ACTIVITY: Write each entry out once more, please, precisely as shown.

Start of PROVIDED INFORMATION
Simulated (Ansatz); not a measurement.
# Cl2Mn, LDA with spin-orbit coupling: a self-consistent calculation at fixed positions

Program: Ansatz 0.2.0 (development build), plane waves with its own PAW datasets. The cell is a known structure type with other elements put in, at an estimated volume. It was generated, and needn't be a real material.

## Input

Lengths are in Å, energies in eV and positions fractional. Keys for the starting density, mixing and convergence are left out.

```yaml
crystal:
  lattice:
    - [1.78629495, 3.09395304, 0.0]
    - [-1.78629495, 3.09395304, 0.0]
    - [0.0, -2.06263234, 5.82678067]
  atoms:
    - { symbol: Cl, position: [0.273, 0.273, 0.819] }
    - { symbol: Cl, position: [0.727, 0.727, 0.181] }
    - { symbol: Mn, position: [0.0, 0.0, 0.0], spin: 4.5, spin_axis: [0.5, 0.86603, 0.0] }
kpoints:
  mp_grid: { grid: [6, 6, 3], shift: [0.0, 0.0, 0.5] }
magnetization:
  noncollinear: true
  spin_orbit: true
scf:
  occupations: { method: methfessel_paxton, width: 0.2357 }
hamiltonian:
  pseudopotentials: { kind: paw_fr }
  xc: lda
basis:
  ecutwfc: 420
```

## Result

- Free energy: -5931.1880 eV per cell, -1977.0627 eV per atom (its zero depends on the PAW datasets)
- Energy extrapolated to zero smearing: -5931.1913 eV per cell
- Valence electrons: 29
End of PROVIDED INFORMATION

ANSWER SECTION:
Simulated (Ansatz); not a measurement.
# Cl2Mn, LDA with spin-orbit coupling: a self-consistent calculation at fixed positions

Program: Ansatz 0.2.0 (development build), plane waves with its own PAW datasets. The cell is a known structure type with other elements put in, at an estimated volume. It was generated, and needn't be a real material.

## Input

Lengths are in Å, energies in eV and positions fractional. Keys for the starting density, mixing and convergence are left out.

```yaml
crystal:
  lattice:
    - [1.78629495, 3.09395304, 0.0]
    - [-1.78629495, 3.09395304, 0.0]
    - [0.0, -2.06263234, 5.82678067]
  atoms:
    - { symbol: Cl, position: [0.273, 0.273, 0.819] }
    - { symbol: Cl, position: [0.727, 0.727, 0.181] }
    - { symbol: Mn, position: [0.0, 0.0, 0.0], spin: 4.5, spin_axis: [0.5, 0.86603, 0.0] }
kpoints:
  mp_grid: { grid: [6, 6, 3], shift: [0.0, 0.0, 0.5] }
magnetization:
  noncollinear: true
  spin_orbit: true
scf:
  occupations: { method: methfessel_paxton, width: 0.2357 }
hamiltonian:
  pseudopotentials: { kind: paw_fr }
  xc: lda
basis:
  ecutwfc: 420
```

## Result

- Free energy: -5931.1880 eV per cell, -1977.0627 eV per atom (its zero depends on the PAW datasets)
- Energy extrapolated to zero smearing: -5931.1913 eV per cell
- Valence electrons: 29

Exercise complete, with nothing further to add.